───── Data extract
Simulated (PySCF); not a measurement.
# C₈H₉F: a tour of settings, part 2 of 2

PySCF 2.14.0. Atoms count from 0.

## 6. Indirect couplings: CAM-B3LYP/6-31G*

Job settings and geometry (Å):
──────────

== Action item ==
Without leaving anything out, give the entries again exactly.

== Exercise result ==
Simulated (PySCF); not a measurement.
# C₈H₉F: a tour of settings, part 2 of 2

PySCF 2.14.0. Atoms count from 0.

## 6. Indirect couplings: CAM-B3LYP/6-31G*

Job settings and geometry (Å):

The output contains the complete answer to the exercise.